================

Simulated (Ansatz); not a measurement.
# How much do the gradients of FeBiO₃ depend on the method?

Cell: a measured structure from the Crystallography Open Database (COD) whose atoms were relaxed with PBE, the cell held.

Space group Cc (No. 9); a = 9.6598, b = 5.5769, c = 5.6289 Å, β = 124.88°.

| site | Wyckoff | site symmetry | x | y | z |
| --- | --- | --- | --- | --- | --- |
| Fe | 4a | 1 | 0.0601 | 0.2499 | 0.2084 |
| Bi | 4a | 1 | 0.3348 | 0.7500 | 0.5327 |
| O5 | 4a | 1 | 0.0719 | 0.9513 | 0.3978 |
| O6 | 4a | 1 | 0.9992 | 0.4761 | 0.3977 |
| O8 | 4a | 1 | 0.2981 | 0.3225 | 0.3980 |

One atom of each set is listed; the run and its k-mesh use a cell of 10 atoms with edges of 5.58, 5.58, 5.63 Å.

================

BRIEF: All of the records above are to be printed again exactly as they appear.

TASK ANSWER:
Simulated (Ansatz); not a measurement.
# How much do the gradients of FeBiO₃ depend on the method?

Cell: a measured structure from the Crystallography Open Database (COD) whose atoms were relaxed with PBE, the cell held.

Space group Cc (No. 9); a = 9.6598, b = 5.5769, c = 5.6289 Å, β = 124.88°.

| site | Wyckoff | site symmetry | x | y | z |
| --- | --- | --- | --- | --- | --- |
| Fe | 4a | 1 | 0.0601 | 0.2499 | 0.2084 |
| Bi | 4a | 1 | 0.3348 | 0.7500 | 0.5327 |
| O5 | 4a | 1 | 0.0719 | 0.9513 | 0.3978 |
| O6 | 4a | 1 | 0.9992 | 0.4761 | 0.3977 |
| O8 | 4a | 1 | 0.2981 | 0.3225 | 0.3980 |

One atom of each set is listed; the run and its k-mesh use a cell of 10 atoms with edges of 5.58, 5.58, 5.63 Å.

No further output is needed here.